-------- Data --------

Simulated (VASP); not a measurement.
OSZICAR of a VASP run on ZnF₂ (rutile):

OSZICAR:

--------

## [Work task]
Copy, please, every line from the start of the entries down to the line that holds "OSZICAR of a", with both of those lines included and no others.

## [Problem solution]
Simulated (VASP); not a measurement.
OSZICAR of a VASP run on ZnF₂ (rutile):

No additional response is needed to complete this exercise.